EXTRACTED INFORMATION>
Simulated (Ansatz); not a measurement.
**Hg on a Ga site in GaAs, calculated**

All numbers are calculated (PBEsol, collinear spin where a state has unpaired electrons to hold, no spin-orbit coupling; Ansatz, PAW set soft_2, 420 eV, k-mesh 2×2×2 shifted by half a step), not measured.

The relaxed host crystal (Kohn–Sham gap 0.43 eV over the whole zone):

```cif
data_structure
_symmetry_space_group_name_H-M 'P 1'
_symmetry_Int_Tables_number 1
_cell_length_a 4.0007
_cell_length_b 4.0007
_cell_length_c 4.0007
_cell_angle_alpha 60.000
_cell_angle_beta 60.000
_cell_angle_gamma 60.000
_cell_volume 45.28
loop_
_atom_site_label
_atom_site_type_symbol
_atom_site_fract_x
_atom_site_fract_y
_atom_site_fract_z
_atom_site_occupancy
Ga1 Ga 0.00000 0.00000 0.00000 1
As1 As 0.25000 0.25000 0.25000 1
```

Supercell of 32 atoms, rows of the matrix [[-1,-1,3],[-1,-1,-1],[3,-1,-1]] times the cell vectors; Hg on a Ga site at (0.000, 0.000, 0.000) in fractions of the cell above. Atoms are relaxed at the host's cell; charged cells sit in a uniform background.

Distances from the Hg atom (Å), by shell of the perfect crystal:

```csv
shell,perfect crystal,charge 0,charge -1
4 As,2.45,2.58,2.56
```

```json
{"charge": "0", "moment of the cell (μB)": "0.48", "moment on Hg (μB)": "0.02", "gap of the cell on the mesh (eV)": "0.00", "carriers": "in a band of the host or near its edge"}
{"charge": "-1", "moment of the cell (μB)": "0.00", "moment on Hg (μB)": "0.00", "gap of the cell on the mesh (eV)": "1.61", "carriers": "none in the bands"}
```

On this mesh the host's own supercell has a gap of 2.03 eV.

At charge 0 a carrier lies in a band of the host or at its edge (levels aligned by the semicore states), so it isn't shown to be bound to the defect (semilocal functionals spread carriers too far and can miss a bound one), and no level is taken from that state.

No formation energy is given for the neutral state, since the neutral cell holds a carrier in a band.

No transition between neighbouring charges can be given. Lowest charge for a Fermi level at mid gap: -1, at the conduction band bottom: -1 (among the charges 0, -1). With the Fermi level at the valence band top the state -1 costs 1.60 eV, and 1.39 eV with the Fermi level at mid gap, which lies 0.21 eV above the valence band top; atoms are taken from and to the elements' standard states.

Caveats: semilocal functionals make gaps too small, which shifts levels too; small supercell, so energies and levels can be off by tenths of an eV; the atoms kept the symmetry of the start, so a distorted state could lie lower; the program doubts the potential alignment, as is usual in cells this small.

WORK ITEM>
Return the lines exactly as they stand, please. Start at the top of the material and finish with the line where "On this mesh" appears.

WRITTEN ANSWER>
Simulated (Ansatz); not a measurement.
**Hg on a Ga site in GaAs, calculated**

All numbers are calculated (PBEsol, collinear spin where a state has unpaired electrons to hold, no spin-orbit coupling; Ansatz, PAW set soft_2, 420 eV, k-mesh 2×2×2 shifted by half a step), not measured.

The relaxed host crystal (Kohn–Sham gap 0.43 eV over the whole zone):

```cif
data_structure
_symmetry_space_group_name_H-M 'P 1'
_symmetry_Int_Tables_number 1
_cell_length_a 4.0007
_cell_length_b 4.0007
_cell_length_c 4.0007
_cell_angle_alpha 60.000
_cell_angle_beta 60.000
_cell_angle_gamma 60.000
_cell_volume 45.28
loop_
_atom_site_label
_atom_site_type_symbol
_atom_site_fract_x
_atom_site_fract_y
_atom_site_fract_z
_atom_site_occupancy
Ga1 Ga 0.00000 0.00000 0.00000 1
As1 As 0.25000 0.25000 0.25000 1
```

Supercell of 32 atoms, rows of the matrix [[-1,-1,3],[-1,-1,-1],[3,-1,-1]] times the cell vectors; Hg on a Ga site at (0.000, 0.000, 0.000) in fractions of the cell above. Atoms are relaxed at the host's cell; charged cells sit in a uniform background.

Distances from the Hg atom (Å), by shell of the perfect crystal:

```csv
shell,perfect crystal,charge 0,charge -1
4 As,2.45,2.58,2.56
```

```json
{"charge": "0", "moment of the cell (μB)": "0.48", "moment on Hg (μB)": "0.02", "gap of the cell on the mesh (eV)": "0.00", "carriers": "in a band of the host or near its edge"}
{"charge": "-1", "moment of the cell (μB)": "0.00", "moment on Hg (μB)": "0.00", "gap of the cell on the mesh (eV)": "1.61", "carriers": "none in the bands"}
```

On this mesh the host's own supercell has a gap of 2.03 eV.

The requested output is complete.